**Brief**.
Reproduce the entries from their first line up to and including the line with "The cell was". Leave out everything after it.

══ Record extracts

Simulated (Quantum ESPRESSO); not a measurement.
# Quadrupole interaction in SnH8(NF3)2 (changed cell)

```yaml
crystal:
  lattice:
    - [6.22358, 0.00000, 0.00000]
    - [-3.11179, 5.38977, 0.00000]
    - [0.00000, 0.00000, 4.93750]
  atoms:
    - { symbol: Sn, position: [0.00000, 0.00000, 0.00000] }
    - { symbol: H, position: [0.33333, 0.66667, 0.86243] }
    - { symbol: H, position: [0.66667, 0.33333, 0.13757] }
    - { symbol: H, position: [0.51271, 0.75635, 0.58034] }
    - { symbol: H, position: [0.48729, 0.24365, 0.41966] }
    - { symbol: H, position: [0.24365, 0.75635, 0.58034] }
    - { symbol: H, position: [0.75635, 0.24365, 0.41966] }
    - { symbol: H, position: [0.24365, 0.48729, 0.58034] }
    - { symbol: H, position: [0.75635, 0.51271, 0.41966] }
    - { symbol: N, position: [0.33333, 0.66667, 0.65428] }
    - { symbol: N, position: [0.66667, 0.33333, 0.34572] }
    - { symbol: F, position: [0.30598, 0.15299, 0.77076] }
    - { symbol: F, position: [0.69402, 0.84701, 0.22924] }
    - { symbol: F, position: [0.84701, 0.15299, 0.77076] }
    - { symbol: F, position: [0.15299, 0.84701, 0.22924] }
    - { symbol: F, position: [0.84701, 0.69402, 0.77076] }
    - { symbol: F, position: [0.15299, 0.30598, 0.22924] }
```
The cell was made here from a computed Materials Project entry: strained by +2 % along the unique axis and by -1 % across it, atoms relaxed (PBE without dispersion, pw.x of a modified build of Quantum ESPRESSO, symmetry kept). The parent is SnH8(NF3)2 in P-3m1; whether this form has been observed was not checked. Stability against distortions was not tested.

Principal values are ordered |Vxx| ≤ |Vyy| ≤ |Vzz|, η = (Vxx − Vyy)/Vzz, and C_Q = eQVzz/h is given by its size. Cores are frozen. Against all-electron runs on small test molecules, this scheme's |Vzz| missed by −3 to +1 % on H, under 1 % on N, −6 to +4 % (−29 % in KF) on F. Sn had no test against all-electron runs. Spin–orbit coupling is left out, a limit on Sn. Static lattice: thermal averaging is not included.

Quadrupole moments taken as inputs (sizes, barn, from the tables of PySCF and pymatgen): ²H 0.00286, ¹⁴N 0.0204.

════

**Expected answer**.
Simulated (Quantum ESPRESSO); not a measurement.
# Quadrupole interaction in SnH8(NF3)2 (changed cell)

```yaml
crystal:
  lattice:
    - [6.22358, 0.00000, 0.00000]
    - [-3.11179, 5.38977, 0.00000]
    - [0.00000, 0.00000, 4.93750]
  atoms:
    - { symbol: Sn, position: [0.00000, 0.00000, 0.00000] }
    - { symbol: H, position: [0.33333, 0.66667, 0.86243] }
    - { symbol: H, position: [0.66667, 0.33333, 0.13757] }
    - { symbol: H, position: [0.51271, 0.75635, 0.58034] }
    - { symbol: H, position: [0.48729, 0.24365, 0.41966] }
    - { symbol: H, position: [0.24365, 0.75635, 0.58034] }
    - { symbol: H, position: [0.75635, 0.24365, 0.41966] }
    - { symbol: H, position: [0.24365, 0.48729, 0.58034] }
    - { symbol: H, position: [0.75635, 0.51271, 0.41966] }
    - { symbol: N, position: [0.33333, 0.66667, 0.65428] }
    - { symbol: N, position: [0.66667, 0.33333, 0.34572] }
    - { symbol: F, position: [0.30598, 0.15299, 0.77076] }
    - { symbol: F, position: [0.69402, 0.84701, 0.22924] }
    - { symbol: F, position: [0.84701, 0.15299, 0.77076] }
    - { symbol: F, position: [0.15299, 0.84701, 0.22924] }
    - { symbol: F, position: [0.84701, 0.69402, 0.77076] }
    - { symbol: F, position: [0.15299, 0.30598, 0.22924] }
```
The cell was made here from a computed Materials Project entry: strained by +2 % along the unique axis and by -1 % across it, atoms relaxed (PBE without dispersion, pw.x of a modified build of Quantum ESPRESSO, symmetry kept). The parent is SnH8(NF3)2 in P-3m1; whether this form has been observed was not checked. Stability against distortions was not tested.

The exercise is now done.